(Work request) Please restate each entry below, word for word.

(Beginning of Record excerpts)

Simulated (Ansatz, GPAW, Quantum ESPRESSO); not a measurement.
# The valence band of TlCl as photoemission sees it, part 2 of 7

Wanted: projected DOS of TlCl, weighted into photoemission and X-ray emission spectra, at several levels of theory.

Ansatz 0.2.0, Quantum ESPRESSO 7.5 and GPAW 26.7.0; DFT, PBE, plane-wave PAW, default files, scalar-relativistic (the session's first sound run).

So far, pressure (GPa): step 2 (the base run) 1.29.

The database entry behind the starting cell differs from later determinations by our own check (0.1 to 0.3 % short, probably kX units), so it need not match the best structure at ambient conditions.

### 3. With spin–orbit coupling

(End of Record excerpts)

(Exercise result)
Simulated (Ansatz, GPAW, Quantum ESPRESSO); not a measurement.
# The valence band of TlCl as photoemission sees it, part 2 of 7

Wanted: projected DOS of TlCl, weighted into photoemission and X-ray emission spectra, at several levels of theory.

Ansatz 0.2.0, Quantum ESPRESSO 7.5 and GPAW 26.7.0; DFT, PBE, plane-wave PAW, default files, scalar-relativistic (the session's first sound run).

So far, pressure (GPa): step 2 (the base run) 1.29.

The database entry behind the starting cell differs from later determinations by our own check (0.1 to 0.3 % short, probably kX units), so it need not match the best structure at ambient conditions.

### 3. With spin–orbit coupling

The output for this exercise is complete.